**ASSIGNMENT**
Up to and including the line with "Fit the shown", repeat every line of the listing exactly, beginning at the first.

**INFORMATION SUPPLIED**
• • • •

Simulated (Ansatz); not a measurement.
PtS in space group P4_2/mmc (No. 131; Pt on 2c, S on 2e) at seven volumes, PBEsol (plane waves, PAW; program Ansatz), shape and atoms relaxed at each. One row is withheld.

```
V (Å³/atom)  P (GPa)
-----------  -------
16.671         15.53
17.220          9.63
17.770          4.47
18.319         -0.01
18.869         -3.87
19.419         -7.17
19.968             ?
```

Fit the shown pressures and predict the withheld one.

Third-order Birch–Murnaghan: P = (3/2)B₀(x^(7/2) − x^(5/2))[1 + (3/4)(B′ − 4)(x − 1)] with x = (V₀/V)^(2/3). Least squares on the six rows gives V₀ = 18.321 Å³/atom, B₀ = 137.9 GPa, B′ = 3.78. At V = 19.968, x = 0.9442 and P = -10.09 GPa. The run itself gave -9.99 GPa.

• • • •

**ANSWER BOX**
Simulated (Ansatz); not a measurement.
PtS in space group P4_2/mmc (No. 131; Pt on 2c, S on 2e) at seven volumes, PBEsol (plane waves, PAW; program Ansatz), shape and atoms relaxed at each. One row is withheld.

```
V (Å³/atom)  P (GPa)
-----------  -------
16.671         15.53
17.220          9.63
17.770          4.47
18.319         -0.01
18.869         -3.87
19.419         -7.17
19.968             ?
```

Fit the shown pressures and predict the withheld one.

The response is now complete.